◆ WORK INSTRUCTION ◆
The lines to be extracted run from the start of the listing through the line containing "the relaxed start."; copy them exactly and nothing else.

◆ LISTED RECORDS ◆
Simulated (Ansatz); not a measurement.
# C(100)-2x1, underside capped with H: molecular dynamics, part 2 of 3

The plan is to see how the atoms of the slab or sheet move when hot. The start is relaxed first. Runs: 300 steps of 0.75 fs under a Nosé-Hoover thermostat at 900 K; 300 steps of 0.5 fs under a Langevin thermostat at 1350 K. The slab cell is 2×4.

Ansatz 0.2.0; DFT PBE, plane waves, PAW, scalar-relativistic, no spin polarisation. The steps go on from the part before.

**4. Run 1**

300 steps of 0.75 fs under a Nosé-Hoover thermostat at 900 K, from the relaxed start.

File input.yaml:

◆ TASK OUTPUT ◆
Simulated (Ansatz); not a measurement.
# C(100)-2x1, underside capped with H: molecular dynamics, part 2 of 3

The plan is to see how the atoms of the slab or sheet move when hot. The start is relaxed first. Runs: 300 steps of 0.75 fs under a Nosé-Hoover thermostat at 900 K; 300 steps of 0.5 fs under a Langevin thermostat at 1350 K. The slab cell is 2×4.

Ansatz 0.2.0; DFT PBE, plane waves, PAW, scalar-relativistic, no spin polarisation. The steps go on from the part before.

**4. Run 1**

300 steps of 0.75 fs under a Nosé-Hoover thermostat at 900 K, from the relaxed start.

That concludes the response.